+ + + + +

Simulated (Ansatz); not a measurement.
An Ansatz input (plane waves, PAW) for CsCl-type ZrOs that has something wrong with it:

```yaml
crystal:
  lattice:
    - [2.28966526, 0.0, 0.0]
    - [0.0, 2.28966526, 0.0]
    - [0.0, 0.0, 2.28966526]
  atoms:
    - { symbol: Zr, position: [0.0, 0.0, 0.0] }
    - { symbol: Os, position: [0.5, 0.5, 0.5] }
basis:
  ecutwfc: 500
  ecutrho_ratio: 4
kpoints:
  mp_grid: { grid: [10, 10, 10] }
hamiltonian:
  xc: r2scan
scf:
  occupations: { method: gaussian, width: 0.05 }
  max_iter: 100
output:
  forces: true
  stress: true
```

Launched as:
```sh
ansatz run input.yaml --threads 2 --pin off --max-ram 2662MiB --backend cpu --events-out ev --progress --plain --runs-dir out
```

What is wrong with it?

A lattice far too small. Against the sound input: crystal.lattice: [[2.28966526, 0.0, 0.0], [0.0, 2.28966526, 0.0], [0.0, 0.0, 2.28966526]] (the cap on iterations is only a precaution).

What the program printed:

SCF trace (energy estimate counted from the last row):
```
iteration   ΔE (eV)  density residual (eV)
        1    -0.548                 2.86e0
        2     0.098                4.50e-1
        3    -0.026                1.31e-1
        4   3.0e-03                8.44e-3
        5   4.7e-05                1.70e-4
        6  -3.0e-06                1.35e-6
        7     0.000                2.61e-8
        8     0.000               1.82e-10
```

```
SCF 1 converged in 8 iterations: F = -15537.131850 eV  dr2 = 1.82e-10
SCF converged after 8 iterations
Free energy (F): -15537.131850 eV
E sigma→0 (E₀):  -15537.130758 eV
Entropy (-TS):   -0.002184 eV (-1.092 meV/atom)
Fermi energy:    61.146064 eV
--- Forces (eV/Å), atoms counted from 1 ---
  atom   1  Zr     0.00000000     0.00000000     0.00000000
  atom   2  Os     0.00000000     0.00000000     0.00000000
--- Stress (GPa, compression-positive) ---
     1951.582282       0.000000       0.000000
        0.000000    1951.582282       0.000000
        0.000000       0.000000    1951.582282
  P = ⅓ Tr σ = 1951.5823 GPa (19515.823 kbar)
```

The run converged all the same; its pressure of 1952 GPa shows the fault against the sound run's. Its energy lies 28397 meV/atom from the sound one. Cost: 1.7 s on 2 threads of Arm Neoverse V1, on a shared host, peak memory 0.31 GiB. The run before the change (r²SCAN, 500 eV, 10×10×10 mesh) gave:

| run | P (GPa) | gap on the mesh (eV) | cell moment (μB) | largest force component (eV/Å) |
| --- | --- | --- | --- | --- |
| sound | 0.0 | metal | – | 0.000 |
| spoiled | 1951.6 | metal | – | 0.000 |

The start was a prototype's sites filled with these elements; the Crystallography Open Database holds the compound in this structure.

+ + + + +

#### BRIEF
Every line above from the line with "component (eV/Å) |" to the line with "1951.6 | metal | – | 0.000 |", both included, must be reproduced exactly, and no other line may appear.

#### TASK RESULT
| run | P (GPa) | gap on the mesh (eV) | cell moment (μB) | largest force component (eV/Å) |
| --- | --- | --- | --- | --- |
| sound | 0.0 | metal | – | 0.000 |
| spoiled | 1951.6 | metal | – | 0.000 |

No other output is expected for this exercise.